• Work request
Output the entire listing that follows verbatim.

• Supplied material
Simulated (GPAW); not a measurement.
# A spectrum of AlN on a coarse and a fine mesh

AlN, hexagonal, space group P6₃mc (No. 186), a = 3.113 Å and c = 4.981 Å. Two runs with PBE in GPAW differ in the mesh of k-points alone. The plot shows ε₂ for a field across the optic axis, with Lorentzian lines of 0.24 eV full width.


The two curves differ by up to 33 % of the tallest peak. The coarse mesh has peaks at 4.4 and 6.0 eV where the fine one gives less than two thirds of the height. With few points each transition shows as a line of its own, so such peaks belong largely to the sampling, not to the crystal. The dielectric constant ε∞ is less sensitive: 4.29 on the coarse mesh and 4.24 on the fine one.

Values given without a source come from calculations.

• Task output
Simulated (GPAW); not a measurement.
# A spectrum of AlN on a coarse and a fine mesh

AlN, hexagonal, space group P6₃mc (No. 186), a = 3.113 Å and c = 4.981 Å. Two runs with PBE in GPAW differ in the mesh of k-points alone. The plot shows ε₂ for a field across the optic axis, with Lorentzian lines of 0.24 eV full width.


The two curves differ by up to 33 % of the tallest peak. The coarse mesh has peaks at 4.4 and 6.0 eV where the fine one gives less than two thirds of the height. With few points each transition shows as a line of its own, so such peaks belong largely to the sampling, not to the crystal. The dielectric constant ε∞ is less sensitive: 4.29 on the coarse mesh and 4.24 on the fine one.

Values given without a source come from calculations.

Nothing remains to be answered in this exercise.